◆ **REQUIREMENT**:
Take the data from its first line. Print each line exactly until the line containing "Quantum ESPRESSO 7.5;" has been printed too.

◆ **PROVIDED INFORMATION**:
======
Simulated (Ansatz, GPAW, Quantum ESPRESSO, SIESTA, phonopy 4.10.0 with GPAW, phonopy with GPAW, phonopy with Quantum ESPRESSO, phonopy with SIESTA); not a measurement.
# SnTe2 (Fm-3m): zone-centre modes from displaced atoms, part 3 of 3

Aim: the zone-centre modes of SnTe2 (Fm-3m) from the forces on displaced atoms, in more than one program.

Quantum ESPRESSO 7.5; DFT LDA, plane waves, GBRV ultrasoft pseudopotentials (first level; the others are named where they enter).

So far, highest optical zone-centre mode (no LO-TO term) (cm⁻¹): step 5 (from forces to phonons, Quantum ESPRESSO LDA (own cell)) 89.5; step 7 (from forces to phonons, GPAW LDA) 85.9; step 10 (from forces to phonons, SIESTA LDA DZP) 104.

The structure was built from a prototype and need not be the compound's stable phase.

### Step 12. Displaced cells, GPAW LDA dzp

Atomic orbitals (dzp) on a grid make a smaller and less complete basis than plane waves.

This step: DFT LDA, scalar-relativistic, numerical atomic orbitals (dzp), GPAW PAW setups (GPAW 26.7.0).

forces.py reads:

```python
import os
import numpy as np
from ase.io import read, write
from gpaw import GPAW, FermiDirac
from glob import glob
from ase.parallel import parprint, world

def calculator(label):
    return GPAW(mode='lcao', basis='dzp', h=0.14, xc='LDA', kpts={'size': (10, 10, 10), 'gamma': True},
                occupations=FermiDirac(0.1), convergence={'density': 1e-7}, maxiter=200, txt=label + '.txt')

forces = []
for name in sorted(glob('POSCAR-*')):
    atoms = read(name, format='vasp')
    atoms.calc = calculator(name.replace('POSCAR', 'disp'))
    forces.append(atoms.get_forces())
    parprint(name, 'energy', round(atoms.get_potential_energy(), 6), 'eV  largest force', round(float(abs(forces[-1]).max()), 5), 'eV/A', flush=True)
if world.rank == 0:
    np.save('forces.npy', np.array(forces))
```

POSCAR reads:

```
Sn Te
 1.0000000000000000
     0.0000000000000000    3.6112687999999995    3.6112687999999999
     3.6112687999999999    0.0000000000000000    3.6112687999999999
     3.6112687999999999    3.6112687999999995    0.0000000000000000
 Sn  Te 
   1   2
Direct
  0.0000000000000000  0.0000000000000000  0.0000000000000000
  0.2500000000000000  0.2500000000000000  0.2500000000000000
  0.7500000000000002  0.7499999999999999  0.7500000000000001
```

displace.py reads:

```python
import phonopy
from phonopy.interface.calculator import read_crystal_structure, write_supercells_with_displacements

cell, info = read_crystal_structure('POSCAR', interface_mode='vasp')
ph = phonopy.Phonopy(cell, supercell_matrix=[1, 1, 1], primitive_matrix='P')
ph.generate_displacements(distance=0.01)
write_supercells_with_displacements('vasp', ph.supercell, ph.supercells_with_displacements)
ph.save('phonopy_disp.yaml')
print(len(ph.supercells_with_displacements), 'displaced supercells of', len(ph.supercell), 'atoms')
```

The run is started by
======

◆ **SOLUTION**:
Simulated (Ansatz, GPAW, Quantum ESPRESSO, SIESTA, phonopy 4.10.0 with GPAW, phonopy with GPAW, phonopy with Quantum ESPRESSO, phonopy with SIESTA); not a measurement.
# SnTe2 (Fm-3m): zone-centre modes from displaced atoms, part 3 of 3

Aim: the zone-centre modes of SnTe2 (Fm-3m) from the forces on displaced atoms, in more than one program.

Quantum ESPRESSO 7.5; DFT LDA, plane waves, GBRV ultrasoft pseudopotentials (first level; the others are named where they enter).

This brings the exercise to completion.